------------------------------------------------------------------------
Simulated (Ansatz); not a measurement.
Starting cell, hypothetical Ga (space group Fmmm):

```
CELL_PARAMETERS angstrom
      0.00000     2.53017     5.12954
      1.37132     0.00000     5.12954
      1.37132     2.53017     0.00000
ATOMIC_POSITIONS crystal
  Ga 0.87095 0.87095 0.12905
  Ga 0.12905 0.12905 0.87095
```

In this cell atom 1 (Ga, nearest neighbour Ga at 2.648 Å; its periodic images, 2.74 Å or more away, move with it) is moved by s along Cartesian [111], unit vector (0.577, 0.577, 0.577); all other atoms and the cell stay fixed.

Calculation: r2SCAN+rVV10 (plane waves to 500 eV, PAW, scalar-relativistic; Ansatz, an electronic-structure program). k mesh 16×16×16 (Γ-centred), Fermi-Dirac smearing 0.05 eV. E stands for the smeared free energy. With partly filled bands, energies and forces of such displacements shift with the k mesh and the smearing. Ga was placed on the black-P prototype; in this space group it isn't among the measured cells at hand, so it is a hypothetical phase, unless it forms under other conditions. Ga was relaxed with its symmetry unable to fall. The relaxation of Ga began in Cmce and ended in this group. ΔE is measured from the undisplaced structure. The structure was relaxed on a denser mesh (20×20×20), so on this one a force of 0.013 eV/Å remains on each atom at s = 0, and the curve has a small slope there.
------------------------------------------------------------------------

Please reproduce each line above exactly as written.

▶ [WRITTEN REPLY]:
Simulated (Ansatz); not a measurement.
Starting cell, hypothetical Ga (space group Fmmm):

```
CELL_PARAMETERS angstrom
      0.00000     2.53017     5.12954
      1.37132     0.00000     5.12954
      1.37132     2.53017     0.00000
ATOMIC_POSITIONS crystal
  Ga 0.87095 0.87095 0.12905
  Ga 0.12905 0.12905 0.87095
```

In this cell atom 1 (Ga, nearest neighbour Ga at 2.648 Å; its periodic images, 2.74 Å or more away, move with it) is moved by s along Cartesian [111], unit vector (0.577, 0.577, 0.577); all other atoms and the cell stay fixed.

Calculation: r2SCAN+rVV10 (plane waves to 500 eV, PAW, scalar-relativistic; Ansatz, an electronic-structure program). k mesh 16×16×16 (Γ-centred), Fermi-Dirac smearing 0.05 eV. E stands for the smeared free energy. With partly filled bands, energies and forces of such displacements shift with the k mesh and the smearing. Ga was placed on the black-P prototype; in this space group it isn't among the measured cells at hand, so it is a hypothetical phase, unless it forms under other conditions. Ga was relaxed with its symmetry unable to fall. The relaxation of Ga began in Cmce and ended in this group. ΔE is measured from the undisplaced structure. The structure was relaxed on a denser mesh (20×20×20), so on this one a force of 0.013 eV/Å remains on each atom at s = 0, and the curve has a small slope there.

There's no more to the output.